REQUIRED ACTION -> Below are the records; give again exactly the line with "The structure was built", the line with "### Step 1. Starting point", and each line that lies between them, and nothing besides.

SUPPLIED DATA ->
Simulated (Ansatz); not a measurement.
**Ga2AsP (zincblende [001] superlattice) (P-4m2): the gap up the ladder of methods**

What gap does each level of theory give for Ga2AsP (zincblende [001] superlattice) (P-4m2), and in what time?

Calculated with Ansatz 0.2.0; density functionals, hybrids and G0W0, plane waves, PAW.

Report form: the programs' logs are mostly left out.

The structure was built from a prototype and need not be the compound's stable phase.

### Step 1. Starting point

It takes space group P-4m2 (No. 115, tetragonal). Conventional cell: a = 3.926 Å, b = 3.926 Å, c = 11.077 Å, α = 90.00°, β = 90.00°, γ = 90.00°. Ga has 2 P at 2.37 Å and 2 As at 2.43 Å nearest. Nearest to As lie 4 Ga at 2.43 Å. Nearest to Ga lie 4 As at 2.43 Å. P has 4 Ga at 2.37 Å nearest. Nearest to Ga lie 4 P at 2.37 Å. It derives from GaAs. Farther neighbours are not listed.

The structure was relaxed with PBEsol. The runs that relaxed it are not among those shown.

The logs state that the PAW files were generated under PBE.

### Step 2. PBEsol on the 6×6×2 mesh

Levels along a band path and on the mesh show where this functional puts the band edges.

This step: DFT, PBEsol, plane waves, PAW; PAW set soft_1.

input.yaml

PROBLEM SOLUTION ->
The structure was built from a prototype and need not be the compound's stable phase.

### Step 1. Starting point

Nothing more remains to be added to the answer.